TASK ITEM: Please set the lines down again exactly, from the top of the entries through the line that contains "Figure 1. The".

DATA FOR REVIEW:
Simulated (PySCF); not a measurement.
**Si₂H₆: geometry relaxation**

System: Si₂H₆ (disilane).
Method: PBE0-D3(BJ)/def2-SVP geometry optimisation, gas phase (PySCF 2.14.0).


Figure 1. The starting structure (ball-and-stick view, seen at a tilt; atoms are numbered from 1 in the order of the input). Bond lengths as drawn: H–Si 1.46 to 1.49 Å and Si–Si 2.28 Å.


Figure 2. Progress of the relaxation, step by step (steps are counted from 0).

ANSWER BOX:
Simulated (PySCF); not a measurement.
**Si₂H₆: geometry relaxation**

System: Si₂H₆ (disilane).
Method: PBE0-D3(BJ)/def2-SVP geometry optimisation, gas phase (PySCF 2.14.0).


Figure 1. The starting structure (ball-and-stick view, seen at a tilt; atoms are numbered from 1 in the order of the input). Bond lengths as drawn: H–Si 1.46 to 1.49 Å and Si–Si 2.28 Å.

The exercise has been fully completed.